**Work order:**
Your answer should be the exact lines of the data below from the one containing "# V_Li in LiF (Fm-3m), charge +1" through the one containing "## (1) The structure"; please include nothing else.

• • •

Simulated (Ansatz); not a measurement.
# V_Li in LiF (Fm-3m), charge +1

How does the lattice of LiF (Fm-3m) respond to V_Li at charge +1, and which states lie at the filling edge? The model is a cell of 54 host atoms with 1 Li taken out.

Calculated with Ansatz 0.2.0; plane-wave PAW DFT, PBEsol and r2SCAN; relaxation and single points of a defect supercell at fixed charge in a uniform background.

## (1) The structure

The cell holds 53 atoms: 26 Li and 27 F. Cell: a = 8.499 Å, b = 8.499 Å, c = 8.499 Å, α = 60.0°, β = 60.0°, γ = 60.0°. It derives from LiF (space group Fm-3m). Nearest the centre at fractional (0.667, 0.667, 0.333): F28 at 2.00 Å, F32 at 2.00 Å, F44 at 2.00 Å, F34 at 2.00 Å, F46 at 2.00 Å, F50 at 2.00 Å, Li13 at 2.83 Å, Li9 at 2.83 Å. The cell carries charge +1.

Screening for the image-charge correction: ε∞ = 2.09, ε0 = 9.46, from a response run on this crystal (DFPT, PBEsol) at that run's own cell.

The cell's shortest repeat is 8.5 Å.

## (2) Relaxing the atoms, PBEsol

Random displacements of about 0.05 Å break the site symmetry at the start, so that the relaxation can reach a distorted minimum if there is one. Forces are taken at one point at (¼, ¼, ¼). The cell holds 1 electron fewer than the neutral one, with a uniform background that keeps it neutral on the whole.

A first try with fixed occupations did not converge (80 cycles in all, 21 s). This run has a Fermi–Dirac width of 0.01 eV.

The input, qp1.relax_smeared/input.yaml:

• • •

**Problem solution:**
# V_Li in LiF (Fm-3m), charge +1

How does the lattice of LiF (Fm-3m) respond to V_Li at charge +1, and which states lie at the filling edge? The model is a cell of 54 host atoms with 1 Li taken out.

Calculated with Ansatz 0.2.0; plane-wave PAW DFT, PBEsol and r2SCAN; relaxation and single points of a defect supercell at fixed charge in a uniform background.

## (1) The structure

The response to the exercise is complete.